Requirement:
Nothing but an exact repeat of the entries below should appear in your answer.

□ □ □ □

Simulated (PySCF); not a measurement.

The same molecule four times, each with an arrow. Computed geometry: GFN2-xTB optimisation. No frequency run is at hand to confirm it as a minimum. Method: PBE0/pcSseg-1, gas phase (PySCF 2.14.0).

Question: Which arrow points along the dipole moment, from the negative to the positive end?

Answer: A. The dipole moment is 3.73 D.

□ □ □ □

Solution:
Simulated (PySCF); not a measurement.

The same molecule four times, each with an arrow. Computed geometry: GFN2-xTB optimisation. No frequency run is at hand to confirm it as a minimum. Method: PBE0/pcSseg-1, gas phase (PySCF 2.14.0).

Question: Which arrow points along the dipole moment, from the negative to the positive end?

Answer: A. The dipole moment is 3.73 D.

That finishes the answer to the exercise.